*** Begin section ***

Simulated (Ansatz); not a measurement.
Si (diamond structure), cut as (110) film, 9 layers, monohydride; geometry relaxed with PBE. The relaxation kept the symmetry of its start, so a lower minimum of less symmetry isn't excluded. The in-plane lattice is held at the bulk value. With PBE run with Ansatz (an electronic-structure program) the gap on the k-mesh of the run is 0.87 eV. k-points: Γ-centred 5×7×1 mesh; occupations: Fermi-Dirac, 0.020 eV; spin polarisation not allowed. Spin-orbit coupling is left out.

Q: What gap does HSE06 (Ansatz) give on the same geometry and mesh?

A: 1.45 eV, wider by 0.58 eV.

*** End section ***

Work request =>
What you return must be the lines above that run from the line with "Si (diamond structure), cut" to the line with "Q: What gap", inclusive, each copied exactly.

Answer box =>
Si (diamond structure), cut as (110) film, 9 layers, monohydride; geometry relaxed with PBE. The relaxation kept the symmetry of its start, so a lower minimum of less symmetry isn't excluded. The in-plane lattice is held at the bulk value. With PBE run with Ansatz (an electronic-structure program) the gap on the k-mesh of the run is 0.87 eV. k-points: Γ-centred 5×7×1 mesh; occupations: Fermi-Dirac, 0.020 eV; spin polarisation not allowed. Spin-orbit coupling is left out.

Q: What gap does HSE06 (Ansatz) give on the same geometry and mesh?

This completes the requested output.